## Work task
Copy out exactly the stretch of the listing below that begins at the line containing "Atoms near the" and ends at the line containing "Theory: DFT PBE+U, scalar-relativistic, plane", and copy nothing outside it.

## Extracted records
■ ■ ■ ■
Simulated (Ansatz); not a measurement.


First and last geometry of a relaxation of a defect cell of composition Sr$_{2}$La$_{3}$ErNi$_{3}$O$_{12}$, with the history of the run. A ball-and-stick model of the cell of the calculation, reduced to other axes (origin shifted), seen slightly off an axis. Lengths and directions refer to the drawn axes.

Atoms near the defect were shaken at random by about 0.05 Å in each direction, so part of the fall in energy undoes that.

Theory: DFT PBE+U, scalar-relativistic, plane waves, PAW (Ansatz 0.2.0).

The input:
■ ■ ■ ■

## Task answer
Atoms near the defect were shaken at random by about 0.05 Å in each direction, so part of the fall in energy undoes that.

Theory: DFT PBE+U, scalar-relativistic, plane waves, PAW (Ansatz 0.2.0).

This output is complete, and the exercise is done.